> **WORK INSTRUCTION**:
Below are records; quote them exactly from the first line through the line that contains "### Step 1. Set-up".

> **ENTRIES SHOWN**:
=== Section Start ===
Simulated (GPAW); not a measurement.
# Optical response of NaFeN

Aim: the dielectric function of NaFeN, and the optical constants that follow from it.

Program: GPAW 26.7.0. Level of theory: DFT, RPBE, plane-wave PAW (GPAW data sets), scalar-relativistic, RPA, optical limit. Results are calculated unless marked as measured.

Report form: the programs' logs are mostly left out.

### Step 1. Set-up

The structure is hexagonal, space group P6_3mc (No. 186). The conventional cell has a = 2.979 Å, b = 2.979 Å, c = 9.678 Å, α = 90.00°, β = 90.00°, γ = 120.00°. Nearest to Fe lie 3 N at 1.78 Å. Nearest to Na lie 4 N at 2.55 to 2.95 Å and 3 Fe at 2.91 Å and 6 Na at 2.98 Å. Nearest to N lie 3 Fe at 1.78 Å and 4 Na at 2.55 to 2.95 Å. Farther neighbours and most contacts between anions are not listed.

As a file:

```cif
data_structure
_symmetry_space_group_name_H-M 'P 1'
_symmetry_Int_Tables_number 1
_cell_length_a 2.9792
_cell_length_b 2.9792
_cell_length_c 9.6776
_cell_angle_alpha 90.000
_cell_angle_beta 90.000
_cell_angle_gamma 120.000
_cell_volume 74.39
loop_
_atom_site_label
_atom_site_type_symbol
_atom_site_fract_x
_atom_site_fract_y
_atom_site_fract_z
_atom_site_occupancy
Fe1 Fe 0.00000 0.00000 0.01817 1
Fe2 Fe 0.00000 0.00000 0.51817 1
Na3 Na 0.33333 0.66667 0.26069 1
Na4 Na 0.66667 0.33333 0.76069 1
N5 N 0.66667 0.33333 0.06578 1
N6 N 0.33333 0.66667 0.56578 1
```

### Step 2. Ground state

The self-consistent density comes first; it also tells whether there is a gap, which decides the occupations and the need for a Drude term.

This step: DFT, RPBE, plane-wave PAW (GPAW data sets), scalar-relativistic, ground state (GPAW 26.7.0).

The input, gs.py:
=== Section End ===

> **EXERCISE ANSWER**:
Simulated (GPAW); not a measurement.
# Optical response of NaFeN

Aim: the dielectric function of NaFeN, and the optical constants that follow from it.

Program: GPAW 26.7.0. Level of theory: DFT, RPBE, plane-wave PAW (GPAW data sets), scalar-relativistic, RPA, optical limit. Results are calculated unless marked as measured.

Report form: the programs' logs are mostly left out.

### Step 1. Set-up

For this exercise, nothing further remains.